Work request - Would you output all the data exactly as it stands?

Record extracts -
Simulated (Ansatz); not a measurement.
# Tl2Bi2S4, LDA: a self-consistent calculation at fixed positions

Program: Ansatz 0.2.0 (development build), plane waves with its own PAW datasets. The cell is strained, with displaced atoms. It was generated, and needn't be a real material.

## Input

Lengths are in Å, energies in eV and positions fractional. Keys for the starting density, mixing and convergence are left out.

Expected answer -
Simulated (Ansatz); not a measurement.
# Tl2Bi2S4, LDA: a self-consistent calculation at fixed positions

Program: Ansatz 0.2.0 (development build), plane waves with its own PAW datasets. The cell is strained, with displaced atoms. It was generated, and needn't be a real material.

## Input

Lengths are in Å, energies in eV and positions fractional. Keys for the starting density, mixing and convergence are left out.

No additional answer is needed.